Action item | What you give must be exactly the lines of the material from the first through the line that contains "Base method: PBE, GPAW", inclusive, and no others.

------------------------------
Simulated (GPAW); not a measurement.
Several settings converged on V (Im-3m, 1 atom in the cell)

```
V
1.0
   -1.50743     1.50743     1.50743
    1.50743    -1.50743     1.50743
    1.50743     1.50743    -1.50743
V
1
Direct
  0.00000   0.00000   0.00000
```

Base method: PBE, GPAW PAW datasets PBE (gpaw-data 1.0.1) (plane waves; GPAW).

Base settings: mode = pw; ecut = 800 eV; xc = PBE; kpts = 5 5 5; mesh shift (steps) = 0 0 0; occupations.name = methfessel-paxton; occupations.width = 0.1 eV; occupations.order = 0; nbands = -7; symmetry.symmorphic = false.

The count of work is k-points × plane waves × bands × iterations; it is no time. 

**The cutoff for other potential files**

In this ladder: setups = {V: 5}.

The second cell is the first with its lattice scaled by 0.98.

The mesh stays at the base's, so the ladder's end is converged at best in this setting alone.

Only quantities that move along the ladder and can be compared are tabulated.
------------------------------

Your solution |
Simulated (GPAW); not a measurement.
Several settings converged on V (Im-3m, 1 atom in the cell)

```
V
1.0
   -1.50743     1.50743     1.50743
    1.50743    -1.50743     1.50743
    1.50743     1.50743    -1.50743
V
1
Direct
  0.00000   0.00000   0.00000
```

Base method: PBE, GPAW PAW datasets PBE (gpaw-data 1.0.1) (plane waves; GPAW).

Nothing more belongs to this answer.